ASSIGNED TASK: The full set of records must be set down verbatim.

DATASET RECORDS:
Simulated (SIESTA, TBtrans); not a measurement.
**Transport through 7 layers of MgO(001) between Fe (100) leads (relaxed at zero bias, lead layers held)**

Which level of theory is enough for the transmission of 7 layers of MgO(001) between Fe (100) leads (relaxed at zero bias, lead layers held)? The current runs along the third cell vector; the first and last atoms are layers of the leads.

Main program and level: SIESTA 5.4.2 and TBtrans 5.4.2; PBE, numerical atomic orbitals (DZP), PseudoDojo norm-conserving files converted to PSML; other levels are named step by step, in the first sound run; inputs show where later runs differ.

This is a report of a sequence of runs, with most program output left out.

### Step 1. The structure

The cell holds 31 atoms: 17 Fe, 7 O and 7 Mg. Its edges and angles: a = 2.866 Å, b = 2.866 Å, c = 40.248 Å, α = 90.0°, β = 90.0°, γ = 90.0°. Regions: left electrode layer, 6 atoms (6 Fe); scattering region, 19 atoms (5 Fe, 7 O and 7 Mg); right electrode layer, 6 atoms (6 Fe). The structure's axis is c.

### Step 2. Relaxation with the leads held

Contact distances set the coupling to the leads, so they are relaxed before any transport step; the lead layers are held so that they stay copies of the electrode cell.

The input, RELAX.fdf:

RESULT:
Simulated (SIESTA, TBtrans); not a measurement.
**Transport through 7 layers of MgO(001) between Fe (100) leads (relaxed at zero bias, lead layers held)**

Which level of theory is enough for the transmission of 7 layers of MgO(001) between Fe (100) leads (relaxed at zero bias, lead layers held)? The current runs along the third cell vector; the first and last atoms are layers of the leads.

Main program and level: SIESTA 5.4.2 and TBtrans 5.4.2; PBE, numerical atomic orbitals (DZP), PseudoDojo norm-conserving files converted to PSML; other levels are named step by step, in the first sound run; inputs show where later runs differ.

This is a report of a sequence of runs, with most program output left out.

### Step 1. The structure

The cell holds 31 atoms: 17 Fe, 7 O and 7 Mg. Its edges and angles: a = 2.866 Å, b = 2.866 Å, c = 40.248 Å, α = 90.0°, β = 90.0°, γ = 90.0°. Regions: left electrode layer, 6 atoms (6 Fe); scattering region, 19 atoms (5 Fe, 7 O and 7 Mg); right electrode layer, 6 atoms (6 Fe). The structure's axis is c.

### Step 2. Relaxation with the leads held

Contact distances set the coupling to the leads, so they are relaxed before any transport step; the lead layers are held so that they stay copies of the electrode cell.

The input, RELAX.fdf:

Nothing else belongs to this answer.